**REQUIRED ACTION**
Provide the data again exactly, including every line that follows.

**DATASET CONTENT**
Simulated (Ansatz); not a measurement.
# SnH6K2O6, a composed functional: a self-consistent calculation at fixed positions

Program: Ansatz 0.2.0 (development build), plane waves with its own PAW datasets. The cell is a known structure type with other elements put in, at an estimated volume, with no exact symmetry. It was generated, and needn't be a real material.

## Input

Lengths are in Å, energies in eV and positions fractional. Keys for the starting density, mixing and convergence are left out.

**TASK SOLUTION**
Simulated (Ansatz); not a measurement.
# SnH6K2O6, a composed functional: a self-consistent calculation at fixed positions

Program: Ansatz 0.2.0 (development build), plane waves with its own PAW datasets. The cell is a known structure type with other elements put in, at an estimated volume, with no exact symmetry. It was generated, and needn't be a real material.

## Input

Lengths are in Å, energies in eV and positions fractional. Keys for the starting density, mixing and convergence are left out.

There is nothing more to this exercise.